[WORK REQUEST]
Copy all of the material below, line for line.

[INPUT DATA]
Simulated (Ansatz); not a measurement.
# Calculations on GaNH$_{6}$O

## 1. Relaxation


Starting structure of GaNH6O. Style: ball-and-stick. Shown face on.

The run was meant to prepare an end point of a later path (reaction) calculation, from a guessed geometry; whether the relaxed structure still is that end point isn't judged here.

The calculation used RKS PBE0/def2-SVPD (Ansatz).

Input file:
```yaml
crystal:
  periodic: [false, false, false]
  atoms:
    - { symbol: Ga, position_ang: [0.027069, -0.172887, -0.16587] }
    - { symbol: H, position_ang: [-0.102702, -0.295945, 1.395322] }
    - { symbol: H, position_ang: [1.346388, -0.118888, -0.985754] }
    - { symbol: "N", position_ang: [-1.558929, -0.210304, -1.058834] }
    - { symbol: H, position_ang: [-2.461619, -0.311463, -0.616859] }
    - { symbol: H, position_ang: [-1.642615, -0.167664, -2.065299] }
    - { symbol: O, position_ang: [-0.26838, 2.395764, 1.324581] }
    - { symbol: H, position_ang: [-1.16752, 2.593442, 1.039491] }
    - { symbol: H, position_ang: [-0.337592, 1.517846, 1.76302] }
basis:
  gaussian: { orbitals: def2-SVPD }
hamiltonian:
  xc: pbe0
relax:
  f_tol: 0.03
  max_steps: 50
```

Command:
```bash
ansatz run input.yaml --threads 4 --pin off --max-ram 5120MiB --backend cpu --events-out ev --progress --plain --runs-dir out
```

[ANSWER BOX]
Simulated (Ansatz); not a measurement.
# Calculations on GaNH$_{6}$O

## 1. Relaxation


Starting structure of GaNH6O. Style: ball-and-stick. Shown face on.

The run was meant to prepare an end point of a later path (reaction) calculation, from a guessed geometry; whether the relaxed structure still is that end point isn't judged here.

The calculation used RKS PBE0/def2-SVPD (Ansatz).

Input file:
```yaml
crystal:
  periodic: [false, false, false]
  atoms:
    - { symbol: Ga, position_ang: [0.027069, -0.172887, -0.16587] }
    - { symbol: H, position_ang: [-0.102702, -0.295945, 1.395322] }
    - { symbol: H, position_ang: [1.346388, -0.118888, -0.985754] }
    - { symbol: "N", position_ang: [-1.558929, -0.210304, -1.058834] }
    - { symbol: H, position_ang: [-2.461619, -0.311463, -0.616859] }
    - { symbol: H, position_ang: [-1.642615, -0.167664, -2.065299] }
    - { symbol: O, position_ang: [-0.26838, 2.395764, 1.324581] }
    - { symbol: H, position_ang: [-1.16752, 2.593442, 1.039491] }
    - { symbol: H, position_ang: [-0.337592, 1.517846, 1.76302] }
basis:
  gaussian: { orbitals: def2-SVPD }
hamiltonian:
  xc: pbe0
relax:
  f_tol: 0.03
  max_steps: 50
```

Command:
```bash
ansatz run input.yaml --threads 4 --pin off --max-ram 5120MiB --backend cpu --events-out ev --progress --plain --runs-dir out
```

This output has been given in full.